> **Assignment**: Write out the entries below exactly. End with the line that contains "Aim: the relaxation".

========================

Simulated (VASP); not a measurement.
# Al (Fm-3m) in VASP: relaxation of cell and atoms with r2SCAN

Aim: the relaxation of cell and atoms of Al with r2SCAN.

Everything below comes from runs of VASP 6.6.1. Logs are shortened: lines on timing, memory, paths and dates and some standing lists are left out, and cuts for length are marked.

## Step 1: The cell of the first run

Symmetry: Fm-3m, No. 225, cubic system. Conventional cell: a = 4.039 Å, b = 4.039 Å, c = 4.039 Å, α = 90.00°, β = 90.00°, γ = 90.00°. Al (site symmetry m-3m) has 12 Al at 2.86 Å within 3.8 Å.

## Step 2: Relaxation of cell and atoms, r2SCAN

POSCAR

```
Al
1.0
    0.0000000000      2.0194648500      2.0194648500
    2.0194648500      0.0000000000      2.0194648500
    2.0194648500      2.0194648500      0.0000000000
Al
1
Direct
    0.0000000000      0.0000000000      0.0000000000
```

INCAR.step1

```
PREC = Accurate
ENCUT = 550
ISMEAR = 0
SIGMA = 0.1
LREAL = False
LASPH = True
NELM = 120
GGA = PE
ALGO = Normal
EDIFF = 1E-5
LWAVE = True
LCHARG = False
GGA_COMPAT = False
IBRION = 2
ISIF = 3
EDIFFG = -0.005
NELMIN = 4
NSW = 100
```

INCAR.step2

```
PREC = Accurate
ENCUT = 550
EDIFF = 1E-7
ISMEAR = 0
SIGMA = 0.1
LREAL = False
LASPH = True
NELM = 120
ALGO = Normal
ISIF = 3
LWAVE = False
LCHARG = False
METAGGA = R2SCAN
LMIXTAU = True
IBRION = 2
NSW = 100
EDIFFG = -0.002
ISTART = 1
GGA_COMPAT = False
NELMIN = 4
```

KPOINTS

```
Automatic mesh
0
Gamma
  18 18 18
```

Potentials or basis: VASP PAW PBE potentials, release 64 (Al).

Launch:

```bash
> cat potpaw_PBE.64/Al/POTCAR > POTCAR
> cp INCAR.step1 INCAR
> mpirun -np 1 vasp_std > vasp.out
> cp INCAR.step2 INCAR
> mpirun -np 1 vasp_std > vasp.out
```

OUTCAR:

========================

> **Task answer**:
Simulated (VASP); not a measurement.
# Al (Fm-3m) in VASP: relaxation of cell and atoms with r2SCAN

Aim: the relaxation of cell and atoms of Al with r2SCAN.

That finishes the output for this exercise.